○ ○ ○

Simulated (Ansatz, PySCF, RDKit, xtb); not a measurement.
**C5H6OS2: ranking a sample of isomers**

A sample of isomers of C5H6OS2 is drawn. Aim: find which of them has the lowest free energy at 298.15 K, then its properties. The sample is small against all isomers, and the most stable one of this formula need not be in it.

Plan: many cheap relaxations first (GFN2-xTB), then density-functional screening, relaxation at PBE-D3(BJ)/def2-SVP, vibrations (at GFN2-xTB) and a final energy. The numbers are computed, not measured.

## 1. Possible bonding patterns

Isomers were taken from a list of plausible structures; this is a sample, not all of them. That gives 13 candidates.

○ ○ ○

- _WORK ORDER_: Every entry must come back exactly as written above.

- _EXPECTED ANSWER_:
Simulated (Ansatz, PySCF, RDKit, xtb); not a measurement.
**C5H6OS2: ranking a sample of isomers**

A sample of isomers of C5H6OS2 is drawn. Aim: find which of them has the lowest free energy at 298.15 K, then its properties. The sample is small against all isomers, and the most stable one of this formula need not be in it.

Plan: many cheap relaxations first (GFN2-xTB), then density-functional screening, relaxation at PBE-D3(BJ)/def2-SVP, vibrations (at GFN2-xTB) and a final energy. The numbers are computed, not measured.

## 1. Possible bonding patterns

Isomers were taken from a list of plausible structures; this is a sample, not all of them. That gives 13 candidates.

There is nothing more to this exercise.